======== Supplied records
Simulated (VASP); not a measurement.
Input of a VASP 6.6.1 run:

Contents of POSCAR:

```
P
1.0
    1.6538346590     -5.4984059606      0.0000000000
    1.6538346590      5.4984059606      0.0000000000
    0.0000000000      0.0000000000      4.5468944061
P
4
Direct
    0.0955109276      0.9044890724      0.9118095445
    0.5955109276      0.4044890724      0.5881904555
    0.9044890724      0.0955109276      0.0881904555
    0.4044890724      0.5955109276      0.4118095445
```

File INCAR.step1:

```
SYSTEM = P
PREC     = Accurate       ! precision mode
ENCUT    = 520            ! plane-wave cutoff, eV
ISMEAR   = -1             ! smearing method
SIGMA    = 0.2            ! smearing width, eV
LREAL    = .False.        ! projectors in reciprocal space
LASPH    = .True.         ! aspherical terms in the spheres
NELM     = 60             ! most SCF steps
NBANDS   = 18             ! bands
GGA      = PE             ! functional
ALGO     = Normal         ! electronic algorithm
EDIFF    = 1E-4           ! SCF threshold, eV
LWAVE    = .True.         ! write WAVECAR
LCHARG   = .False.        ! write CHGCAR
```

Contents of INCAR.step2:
================

Repeat the whole listing, keeping every word exactly as it is.

Simulated (VASP); not a measurement.
Input of a VASP 6.6.1 run:

Contents of POSCAR:

```
P
1.0
    1.6538346590     -5.4984059606      0.0000000000
    1.6538346590      5.4984059606      0.0000000000
    0.0000000000      0.0000000000      4.5468944061
P
4
Direct
    0.0955109276      0.9044890724      0.9118095445
    0.5955109276      0.4044890724      0.5881904555
    0.9044890724      0.0955109276      0.0881904555
    0.4044890724      0.5955109276      0.4118095445
```

File INCAR.step1:

```
SYSTEM = P
PREC     = Accurate       ! precision mode
ENCUT    = 520            ! plane-wave cutoff, eV
ISMEAR   = -1             ! smearing method
SIGMA    = 0.2            ! smearing width, eV
LREAL    = .False.        ! projectors in reciprocal space
LASPH    = .True.         ! aspherical terms in the spheres
NELM     = 60             ! most SCF steps
NBANDS   = 18             ! bands
GGA      = PE             ! functional
ALGO     = Normal         ! electronic algorithm
EDIFF    = 1E-4           ! SCF threshold, eV
LWAVE    = .True.         ! write WAVECAR
LCHARG   = .False.        ! write CHGCAR
```

Contents of INCAR.step2:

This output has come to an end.